■ **Assigned task**: Everything from the first line of the entries through the line containing "-1.9 | 0.00 |" is to be retyped exactly, and nothing beyond it.

***** Dataset content

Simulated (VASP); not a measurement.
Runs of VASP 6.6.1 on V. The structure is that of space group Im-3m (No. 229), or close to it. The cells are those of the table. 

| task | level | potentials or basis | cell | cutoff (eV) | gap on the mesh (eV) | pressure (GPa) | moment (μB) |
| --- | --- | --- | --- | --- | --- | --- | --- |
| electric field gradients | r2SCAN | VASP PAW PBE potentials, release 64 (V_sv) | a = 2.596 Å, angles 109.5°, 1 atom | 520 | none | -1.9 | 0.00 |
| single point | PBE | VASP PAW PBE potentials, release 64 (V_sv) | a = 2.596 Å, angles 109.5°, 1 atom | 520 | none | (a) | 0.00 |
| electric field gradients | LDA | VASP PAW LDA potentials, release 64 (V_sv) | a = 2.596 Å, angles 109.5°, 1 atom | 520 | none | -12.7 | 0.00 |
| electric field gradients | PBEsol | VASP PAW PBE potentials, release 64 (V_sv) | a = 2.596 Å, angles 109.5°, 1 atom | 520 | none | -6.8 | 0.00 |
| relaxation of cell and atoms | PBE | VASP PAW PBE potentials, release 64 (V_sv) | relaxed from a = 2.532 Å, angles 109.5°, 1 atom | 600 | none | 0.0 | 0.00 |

**********

■ **Answer space**:
Simulated (VASP); not a measurement.
Runs of VASP 6.6.1 on V. The structure is that of space group Im-3m (No. 229), or close to it. The cells are those of the table. 

| task | level | potentials or basis | cell | cutoff (eV) | gap on the mesh (eV) | pressure (GPa) | moment (μB) |
| --- | --- | --- | --- | --- | --- | --- | --- |
| electric field gradients | r2SCAN | VASP PAW PBE potentials, release 64 (V_sv) | a = 2.596 Å, angles 109.5°, 1 atom | 520 | none | -1.9 | 0.00 |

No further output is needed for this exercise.